§ **DATA UNDER STUDY**:
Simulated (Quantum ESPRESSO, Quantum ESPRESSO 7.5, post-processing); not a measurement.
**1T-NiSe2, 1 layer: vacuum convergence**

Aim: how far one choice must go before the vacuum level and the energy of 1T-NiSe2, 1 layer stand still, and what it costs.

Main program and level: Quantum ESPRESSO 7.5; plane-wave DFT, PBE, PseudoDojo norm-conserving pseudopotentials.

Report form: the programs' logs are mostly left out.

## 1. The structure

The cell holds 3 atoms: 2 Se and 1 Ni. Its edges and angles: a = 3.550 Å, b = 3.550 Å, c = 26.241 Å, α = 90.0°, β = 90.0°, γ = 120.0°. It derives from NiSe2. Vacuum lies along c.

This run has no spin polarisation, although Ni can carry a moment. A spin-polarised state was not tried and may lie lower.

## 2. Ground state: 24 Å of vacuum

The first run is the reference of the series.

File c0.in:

§ **ASSIGNMENT**:
Beginning at the line with "## 1. The structure" and stopping after the line with "The first run is the reference of the series.", please write out every line of the data above exactly and nothing else.

§ **WORKED SOLUTION**:
## 1. The structure

The cell holds 3 atoms: 2 Se and 1 Ni. Its edges and angles: a = 3.550 Å, b = 3.550 Å, c = 26.241 Å, α = 90.0°, β = 90.0°, γ = 120.0°. It derives from NiSe2. Vacuum lies along c.

This run has no spin polarisation, although Ni can carry a moment. A spin-polarised state was not tried and may lie lower.

## 2. Ground state: 24 Å of vacuum

The first run is the reference of the series.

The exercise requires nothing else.